Required action
Print the records below word for word, beginning with the first line and ending once the line containing "smearing width) |" is printed.

Data extract
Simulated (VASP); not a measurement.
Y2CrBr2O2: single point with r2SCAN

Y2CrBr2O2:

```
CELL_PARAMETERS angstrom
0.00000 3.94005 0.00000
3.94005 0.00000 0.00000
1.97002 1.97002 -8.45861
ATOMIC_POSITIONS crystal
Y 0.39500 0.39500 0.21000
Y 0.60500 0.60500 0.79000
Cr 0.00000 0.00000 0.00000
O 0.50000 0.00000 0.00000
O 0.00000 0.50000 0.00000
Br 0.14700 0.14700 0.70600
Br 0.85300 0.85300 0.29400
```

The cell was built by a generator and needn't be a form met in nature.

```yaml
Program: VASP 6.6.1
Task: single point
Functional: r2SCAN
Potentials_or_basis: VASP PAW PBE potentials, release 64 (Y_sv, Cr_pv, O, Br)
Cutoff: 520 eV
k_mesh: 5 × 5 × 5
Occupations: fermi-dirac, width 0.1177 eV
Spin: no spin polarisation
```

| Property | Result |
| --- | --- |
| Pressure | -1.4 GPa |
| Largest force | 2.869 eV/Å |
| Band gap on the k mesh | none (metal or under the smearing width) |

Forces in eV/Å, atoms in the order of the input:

Task output
Simulated (VASP); not a measurement.
Y2CrBr2O2: single point with r2SCAN

Y2CrBr2O2:

```
CELL_PARAMETERS angstrom
0.00000 3.94005 0.00000
3.94005 0.00000 0.00000
1.97002 1.97002 -8.45861
ATOMIC_POSITIONS crystal
Y 0.39500 0.39500 0.21000
Y 0.60500 0.60500 0.79000
Cr 0.00000 0.00000 0.00000
O 0.50000 0.00000 0.00000
O 0.00000 0.50000 0.00000
Br 0.14700 0.14700 0.70600
Br 0.85300 0.85300 0.29400
```

The cell was built by a generator and needn't be a form met in nature.

```yaml
Program: VASP 6.6.1
Task: single point
Functional: r2SCAN
Potentials_or_basis: VASP PAW PBE potentials, release 64 (Y_sv, Cr_pv, O, Br)
Cutoff: 520 eV
k_mesh: 5 × 5 × 5
Occupations: fermi-dirac, width 0.1177 eV
Spin: no spin polarisation
```

| Property | Result |
| --- | --- |
| Pressure | -1.4 GPa |
| Largest force | 2.869 eV/Å |
| Band gap on the k mesh | none (metal or under the smearing width) |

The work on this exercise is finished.